_WORK ITEM_
Only the lines from the start of the material through the line containing "Space group P-4m2" are to be extracted, exactly as they appear.

════════════════════

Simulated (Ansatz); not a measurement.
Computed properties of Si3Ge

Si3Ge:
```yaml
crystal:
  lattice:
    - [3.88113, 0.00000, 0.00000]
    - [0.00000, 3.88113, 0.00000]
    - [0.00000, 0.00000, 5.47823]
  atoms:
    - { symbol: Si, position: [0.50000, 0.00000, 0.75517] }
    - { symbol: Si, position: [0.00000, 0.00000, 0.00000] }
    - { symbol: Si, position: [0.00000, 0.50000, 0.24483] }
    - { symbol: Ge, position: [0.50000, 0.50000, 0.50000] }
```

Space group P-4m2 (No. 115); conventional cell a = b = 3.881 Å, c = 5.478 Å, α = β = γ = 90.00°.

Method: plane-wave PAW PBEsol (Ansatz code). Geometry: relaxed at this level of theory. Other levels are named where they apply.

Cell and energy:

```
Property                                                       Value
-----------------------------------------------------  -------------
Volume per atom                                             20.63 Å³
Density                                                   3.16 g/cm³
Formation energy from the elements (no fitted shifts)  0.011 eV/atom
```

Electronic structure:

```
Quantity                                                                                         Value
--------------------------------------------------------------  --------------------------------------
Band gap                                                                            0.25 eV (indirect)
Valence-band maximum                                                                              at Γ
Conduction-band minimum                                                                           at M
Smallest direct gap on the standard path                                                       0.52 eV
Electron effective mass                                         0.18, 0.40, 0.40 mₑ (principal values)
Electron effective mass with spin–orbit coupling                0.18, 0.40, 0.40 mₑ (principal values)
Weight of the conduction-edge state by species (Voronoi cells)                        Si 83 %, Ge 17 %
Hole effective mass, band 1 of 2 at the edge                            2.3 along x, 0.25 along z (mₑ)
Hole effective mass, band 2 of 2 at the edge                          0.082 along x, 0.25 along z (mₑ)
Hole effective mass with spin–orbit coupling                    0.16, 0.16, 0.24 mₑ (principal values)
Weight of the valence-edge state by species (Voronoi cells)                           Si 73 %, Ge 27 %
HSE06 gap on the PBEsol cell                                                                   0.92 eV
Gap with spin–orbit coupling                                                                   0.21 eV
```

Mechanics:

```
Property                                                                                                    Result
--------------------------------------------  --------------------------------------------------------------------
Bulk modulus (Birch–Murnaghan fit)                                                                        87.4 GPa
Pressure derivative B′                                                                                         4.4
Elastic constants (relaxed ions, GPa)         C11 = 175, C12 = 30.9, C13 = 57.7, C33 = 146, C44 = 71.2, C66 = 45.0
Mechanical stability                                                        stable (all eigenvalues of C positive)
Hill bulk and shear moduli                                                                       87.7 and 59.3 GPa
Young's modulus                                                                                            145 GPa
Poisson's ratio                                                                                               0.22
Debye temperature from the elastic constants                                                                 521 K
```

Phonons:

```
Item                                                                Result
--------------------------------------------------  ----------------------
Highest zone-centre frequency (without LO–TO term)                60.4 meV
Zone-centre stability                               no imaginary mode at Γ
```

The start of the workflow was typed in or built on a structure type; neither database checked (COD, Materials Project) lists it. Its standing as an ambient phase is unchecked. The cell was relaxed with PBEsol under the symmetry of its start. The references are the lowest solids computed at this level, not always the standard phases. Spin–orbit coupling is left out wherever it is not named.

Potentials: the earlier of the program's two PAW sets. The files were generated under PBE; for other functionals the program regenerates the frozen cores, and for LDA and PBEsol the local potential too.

════════════════════

_EXERCISE OUTPUT_
Simulated (Ansatz); not a measurement.
Computed properties of Si3Ge

Si3Ge:
```yaml
crystal:
  lattice:
    - [3.88113, 0.00000, 0.00000]
    - [0.00000, 3.88113, 0.00000]
    - [0.00000, 0.00000, 5.47823]
  atoms:
    - { symbol: Si, position: [0.50000, 0.00000, 0.75517] }
    - { symbol: Si, position: [0.00000, 0.00000, 0.00000] }
    - { symbol: Si, position: [0.00000, 0.50000, 0.24483] }
    - { symbol: Ge, position: [0.50000, 0.50000, 0.50000] }
```

Space group P-4m2 (No. 115); conventional cell a = b = 3.881 Å, c = 5.478 Å, α = β = γ = 90.00°.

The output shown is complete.